REQUIRED ACTION ->
Reproduce the data shown below exactly.

DATA TO EXAMINE ->
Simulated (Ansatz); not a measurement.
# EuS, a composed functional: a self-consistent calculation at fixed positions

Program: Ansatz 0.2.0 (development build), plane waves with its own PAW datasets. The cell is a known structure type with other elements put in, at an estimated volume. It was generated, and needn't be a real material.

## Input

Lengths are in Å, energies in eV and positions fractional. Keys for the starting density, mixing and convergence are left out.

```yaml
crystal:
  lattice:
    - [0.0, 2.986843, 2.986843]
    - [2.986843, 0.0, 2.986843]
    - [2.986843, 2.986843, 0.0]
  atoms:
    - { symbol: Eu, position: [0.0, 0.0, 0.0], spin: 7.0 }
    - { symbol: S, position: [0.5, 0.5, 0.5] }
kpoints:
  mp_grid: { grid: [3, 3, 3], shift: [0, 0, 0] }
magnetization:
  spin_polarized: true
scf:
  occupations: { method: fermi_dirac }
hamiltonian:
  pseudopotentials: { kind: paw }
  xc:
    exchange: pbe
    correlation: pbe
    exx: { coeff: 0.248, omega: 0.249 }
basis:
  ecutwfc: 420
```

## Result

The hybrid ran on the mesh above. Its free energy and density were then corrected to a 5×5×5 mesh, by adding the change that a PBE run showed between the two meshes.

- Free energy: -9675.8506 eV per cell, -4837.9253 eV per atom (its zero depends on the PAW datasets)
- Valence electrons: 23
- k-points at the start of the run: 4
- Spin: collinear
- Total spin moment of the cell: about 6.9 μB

TASK RESULT ->
Simulated (Ansatz); not a measurement.
# EuS, a composed functional: a self-consistent calculation at fixed positions

Program: Ansatz 0.2.0 (development build), plane waves with its own PAW datasets. The cell is a known structure type with other elements put in, at an estimated volume. It was generated, and needn't be a real material.

## Input

Lengths are in Å, energies in eV and positions fractional. Keys for the starting density, mixing and convergence are left out.

```yaml
crystal:
  lattice:
    - [0.0, 2.986843, 2.986843]
    - [2.986843, 0.0, 2.986843]
    - [2.986843, 2.986843, 0.0]
  atoms:
    - { symbol: Eu, position: [0.0, 0.0, 0.0], spin: 7.0 }
    - { symbol: S, position: [0.5, 0.5, 0.5] }
kpoints:
  mp_grid: { grid: [3, 3, 3], shift: [0, 0, 0] }
magnetization:
  spin_polarized: true
scf:
  occupations: { method: fermi_dirac }
hamiltonian:
  pseudopotentials: { kind: paw }
  xc:
    exchange: pbe
    correlation: pbe
    exx: { coeff: 0.248, omega: 0.249 }
basis:
  ecutwfc: 420
```

## Result

The hybrid ran on the mesh above. Its free energy and density were then corrected to a 5×5×5 mesh, by adding the change that a PBE run showed between the two meshes.

- Free energy: -9675.8506 eV per cell, -4837.9253 eV per atom (its zero depends on the PAW datasets)
- Valence electrons: 23
- k-points at the start of the run: 4
- Spin: collinear
- Total spin moment of the cell: about 6.9 μB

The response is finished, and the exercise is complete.